## [Supplied entries]
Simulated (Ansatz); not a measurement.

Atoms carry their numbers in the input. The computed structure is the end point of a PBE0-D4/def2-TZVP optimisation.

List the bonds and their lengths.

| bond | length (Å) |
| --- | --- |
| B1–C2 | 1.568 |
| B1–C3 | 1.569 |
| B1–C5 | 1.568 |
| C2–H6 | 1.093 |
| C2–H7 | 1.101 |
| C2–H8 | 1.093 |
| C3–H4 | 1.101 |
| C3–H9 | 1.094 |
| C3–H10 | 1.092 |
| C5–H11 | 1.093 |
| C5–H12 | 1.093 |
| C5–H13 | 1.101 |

## [Requirement]
Up to and including the line with "C5–H12 | 1.093 |", restate the records above word for word from the very first line.

## [Exercise output]
Simulated (Ansatz); not a measurement.

Atoms carry their numbers in the input. The computed structure is the end point of a PBE0-D4/def2-TZVP optimisation.

List the bonds and their lengths.

| bond | length (Å) |
| --- | --- |
| B1–C2 | 1.568 |
| B1–C3 | 1.569 |
| B1–C5 | 1.568 |
| C2–H6 | 1.093 |
| C2–H7 | 1.101 |
| C2–H8 | 1.093 |
| C3–H4 | 1.101 |
| C3–H9 | 1.094 |
| C3–H10 | 1.092 |
| C5–H11 | 1.093 |
| C5–H12 | 1.093 |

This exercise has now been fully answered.